*Work item:* Start at the first line of the listing below. Write out each line exactly, stopping after the one that contains "POTCAR, in this".

[Given entries Boundary: Start]
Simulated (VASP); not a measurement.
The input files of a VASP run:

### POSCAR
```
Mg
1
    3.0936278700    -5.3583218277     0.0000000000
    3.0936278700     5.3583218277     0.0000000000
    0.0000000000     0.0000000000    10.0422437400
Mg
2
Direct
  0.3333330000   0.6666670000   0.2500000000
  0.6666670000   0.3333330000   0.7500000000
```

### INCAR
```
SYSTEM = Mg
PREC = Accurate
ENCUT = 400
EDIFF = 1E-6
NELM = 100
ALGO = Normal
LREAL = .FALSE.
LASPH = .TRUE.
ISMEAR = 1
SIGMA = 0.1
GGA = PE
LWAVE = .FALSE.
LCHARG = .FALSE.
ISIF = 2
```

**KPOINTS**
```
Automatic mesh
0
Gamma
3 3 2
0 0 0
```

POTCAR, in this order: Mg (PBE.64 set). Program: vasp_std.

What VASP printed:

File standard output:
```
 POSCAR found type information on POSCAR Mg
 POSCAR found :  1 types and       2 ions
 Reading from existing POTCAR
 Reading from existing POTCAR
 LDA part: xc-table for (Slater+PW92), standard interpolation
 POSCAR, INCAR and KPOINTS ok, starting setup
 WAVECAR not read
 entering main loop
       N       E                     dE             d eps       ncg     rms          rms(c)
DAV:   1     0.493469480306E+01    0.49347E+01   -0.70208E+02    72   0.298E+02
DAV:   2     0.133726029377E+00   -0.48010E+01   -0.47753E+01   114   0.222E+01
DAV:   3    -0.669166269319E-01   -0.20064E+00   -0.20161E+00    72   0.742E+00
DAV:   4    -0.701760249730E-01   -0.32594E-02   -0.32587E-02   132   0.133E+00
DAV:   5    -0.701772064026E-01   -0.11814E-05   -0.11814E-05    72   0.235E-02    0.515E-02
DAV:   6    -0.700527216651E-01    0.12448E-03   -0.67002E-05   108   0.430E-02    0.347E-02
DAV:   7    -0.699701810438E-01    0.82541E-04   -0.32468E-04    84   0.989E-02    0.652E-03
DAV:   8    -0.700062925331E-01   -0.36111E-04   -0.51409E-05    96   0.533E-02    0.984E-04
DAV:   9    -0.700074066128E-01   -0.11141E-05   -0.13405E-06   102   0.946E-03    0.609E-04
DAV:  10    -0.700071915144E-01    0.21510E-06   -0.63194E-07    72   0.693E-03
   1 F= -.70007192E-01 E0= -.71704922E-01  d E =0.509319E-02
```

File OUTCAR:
[Given entries Boundary: End]

*Task answer:*
Simulated (VASP); not a measurement.
The input files of a VASP run:

### POSCAR
```
Mg
1
    3.0936278700    -5.3583218277     0.0000000000
    3.0936278700     5.3583218277     0.0000000000
    0.0000000000     0.0000000000    10.0422437400
Mg
2
Direct
  0.3333330000   0.6666670000   0.2500000000
  0.6666670000   0.3333330000   0.7500000000
```

### INCAR
```
SYSTEM = Mg
PREC = Accurate
ENCUT = 400
EDIFF = 1E-6
NELM = 100
ALGO = Normal
LREAL = .FALSE.
LASPH = .TRUE.
ISMEAR = 1
SIGMA = 0.1
GGA = PE
LWAVE = .FALSE.
LCHARG = .FALSE.
ISIF = 2
```

**KPOINTS**
```
Automatic mesh
0
Gamma
3 3 2
0 0 0
```

POTCAR, in this order: Mg (PBE.64 set). Program: vasp_std.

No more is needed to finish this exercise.